### Exercise
Set down the material in full. Keep every line exactly as it is.

Segment Start: Supplied records

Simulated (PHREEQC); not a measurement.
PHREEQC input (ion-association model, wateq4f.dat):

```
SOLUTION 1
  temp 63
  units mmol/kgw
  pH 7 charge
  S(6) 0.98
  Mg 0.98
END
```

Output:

Segment End: Supplied records

### Answer area
Simulated (PHREEQC); not a measurement.
PHREEQC input (ion-association model, wateq4f.dat):

```
SOLUTION 1
  temp 63
  units mmol/kgw
  pH 7 charge
  S(6) 0.98
  Mg 0.98
END
```

Output:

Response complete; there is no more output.